···

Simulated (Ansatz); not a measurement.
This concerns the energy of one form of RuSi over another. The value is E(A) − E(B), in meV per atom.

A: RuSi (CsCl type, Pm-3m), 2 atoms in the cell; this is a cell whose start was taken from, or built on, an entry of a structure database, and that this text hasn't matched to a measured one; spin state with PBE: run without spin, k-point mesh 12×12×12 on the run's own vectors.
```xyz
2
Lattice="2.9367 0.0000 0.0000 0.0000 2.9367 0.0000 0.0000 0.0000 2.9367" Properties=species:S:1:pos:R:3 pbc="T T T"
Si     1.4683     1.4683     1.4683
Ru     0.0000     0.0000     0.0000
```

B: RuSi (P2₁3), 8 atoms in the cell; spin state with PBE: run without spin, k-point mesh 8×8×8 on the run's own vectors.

···

> Task item: Above are the entries; repeat their lines exactly, from the first through the one that contains "This concerns the".

> Result:
Simulated (Ansatz); not a measurement.
This concerns the energy of one form of RuSi over another. The value is E(A) − E(B), in meV per atom.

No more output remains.